Activity:
Output each line of the data word for word, from the first through the line that holds "Which atom carries", and leave off whatever follows.

Excerpted records:
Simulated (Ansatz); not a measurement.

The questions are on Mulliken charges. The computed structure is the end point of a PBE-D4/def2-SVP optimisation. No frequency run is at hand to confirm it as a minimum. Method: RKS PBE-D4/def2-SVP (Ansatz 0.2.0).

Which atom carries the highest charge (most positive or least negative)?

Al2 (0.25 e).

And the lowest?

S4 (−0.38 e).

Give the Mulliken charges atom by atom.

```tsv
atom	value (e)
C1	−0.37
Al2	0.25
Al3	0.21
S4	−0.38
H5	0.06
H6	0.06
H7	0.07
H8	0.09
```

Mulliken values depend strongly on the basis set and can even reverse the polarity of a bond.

Your response:
Simulated (Ansatz); not a measurement.

The questions are on Mulliken charges. The computed structure is the end point of a PBE-D4/def2-SVP optimisation. No frequency run is at hand to confirm it as a minimum. Method: RKS PBE-D4/def2-SVP (Ansatz 0.2.0).

Which atom carries the highest charge (most positive or least negative)?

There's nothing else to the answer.